Records supplied:
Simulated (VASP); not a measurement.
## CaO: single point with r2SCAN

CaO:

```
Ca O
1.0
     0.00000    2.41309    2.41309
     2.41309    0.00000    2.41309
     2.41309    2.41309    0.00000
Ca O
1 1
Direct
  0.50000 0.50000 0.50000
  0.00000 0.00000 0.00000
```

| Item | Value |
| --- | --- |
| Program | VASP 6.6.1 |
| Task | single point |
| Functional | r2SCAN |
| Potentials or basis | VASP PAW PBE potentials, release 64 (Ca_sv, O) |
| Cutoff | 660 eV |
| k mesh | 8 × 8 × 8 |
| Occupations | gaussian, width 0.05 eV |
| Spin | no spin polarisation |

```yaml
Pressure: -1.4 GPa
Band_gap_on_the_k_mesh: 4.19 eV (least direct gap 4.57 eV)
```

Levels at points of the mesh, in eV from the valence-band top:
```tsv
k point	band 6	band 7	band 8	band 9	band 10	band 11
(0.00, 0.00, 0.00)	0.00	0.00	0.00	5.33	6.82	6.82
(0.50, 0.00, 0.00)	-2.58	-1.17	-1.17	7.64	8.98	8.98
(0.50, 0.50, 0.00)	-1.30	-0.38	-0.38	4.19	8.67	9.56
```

Assigned task: Transcribe every line of the records, keeping each one exact.

Task response:
Simulated (VASP); not a measurement.
## CaO: single point with r2SCAN

CaO:

```
Ca O
1.0
     0.00000    2.41309    2.41309
     2.41309    0.00000    2.41309
     2.41309    2.41309    0.00000
Ca O
1 1
Direct
  0.50000 0.50000 0.50000
  0.00000 0.00000 0.00000
```

| Item | Value |
| --- | --- |
| Program | VASP 6.6.1 |
| Task | single point |
| Functional | r2SCAN |
| Potentials or basis | VASP PAW PBE potentials, release 64 (Ca_sv, O) |
| Cutoff | 660 eV |
| k mesh | 8 × 8 × 8 |
| Occupations | gaussian, width 0.05 eV |
| Spin | no spin polarisation |

```yaml
Pressure: -1.4 GPa
Band_gap_on_the_k_mesh: 4.19 eV (least direct gap 4.57 eV)
```

Levels at points of the mesh, in eV from the valence-band top:
```tsv
k point	band 6	band 7	band 8	band 9	band 10	band 11
(0.00, 0.00, 0.00)	0.00	0.00	0.00	5.33	6.82	6.82
(0.50, 0.00, 0.00)	-2.58	-1.17	-1.17	7.64	8.98	8.98
(0.50, 0.50, 0.00)	-1.30	-0.38	-0.38	4.19	8.67	9.56
```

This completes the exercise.